**Work request**
Could you retype every line of the data underneath without altering anything?

═════ Records supplied

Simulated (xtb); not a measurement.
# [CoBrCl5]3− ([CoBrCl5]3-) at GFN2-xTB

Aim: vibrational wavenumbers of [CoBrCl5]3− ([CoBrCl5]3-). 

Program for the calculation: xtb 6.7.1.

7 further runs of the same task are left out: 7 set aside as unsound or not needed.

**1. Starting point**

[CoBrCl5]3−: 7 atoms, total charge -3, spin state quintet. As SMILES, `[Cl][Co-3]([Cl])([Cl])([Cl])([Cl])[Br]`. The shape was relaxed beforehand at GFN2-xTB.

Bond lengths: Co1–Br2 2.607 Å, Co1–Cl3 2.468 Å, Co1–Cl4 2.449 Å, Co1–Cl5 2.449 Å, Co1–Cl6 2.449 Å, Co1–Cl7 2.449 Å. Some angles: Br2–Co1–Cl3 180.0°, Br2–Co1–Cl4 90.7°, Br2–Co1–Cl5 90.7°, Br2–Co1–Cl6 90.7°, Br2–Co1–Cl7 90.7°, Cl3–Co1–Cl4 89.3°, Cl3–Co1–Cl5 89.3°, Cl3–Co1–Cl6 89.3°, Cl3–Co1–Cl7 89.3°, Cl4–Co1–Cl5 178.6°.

══════════

**Task solution**
Simulated (xtb); not a measurement.
# [CoBrCl5]3− ([CoBrCl5]3-) at GFN2-xTB

Aim: vibrational wavenumbers of [CoBrCl5]3− ([CoBrCl5]3-). 

Program for the calculation: xtb 6.7.1.

7 further runs of the same task are left out: 7 set aside as unsound or not needed.

**1. Starting point**

[CoBrCl5]3−: 7 atoms, total charge -3, spin state quintet. As SMILES, `[Cl][Co-3]([Cl])([Cl])([Cl])([Cl])[Br]`. The shape was relaxed beforehand at GFN2-xTB.

Bond lengths: Co1–Br2 2.607 Å, Co1–Cl3 2.468 Å, Co1–Cl4 2.449 Å, Co1–Cl5 2.449 Å, Co1–Cl6 2.449 Å, Co1–Cl7 2.449 Å. Some angles: Br2–Co1–Cl3 180.0°, Br2–Co1–Cl4 90.7°, Br2–Co1–Cl5 90.7°, Br2–Co1–Cl6 90.7°, Br2–Co1–Cl7 90.7°, Cl3–Co1–Cl4 89.3°, Cl3–Co1–Cl5 89.3°, Cl3–Co1–Cl6 89.3°, Cl3–Co1–Cl7 89.3°, Cl4–Co1–Cl5 178.6°.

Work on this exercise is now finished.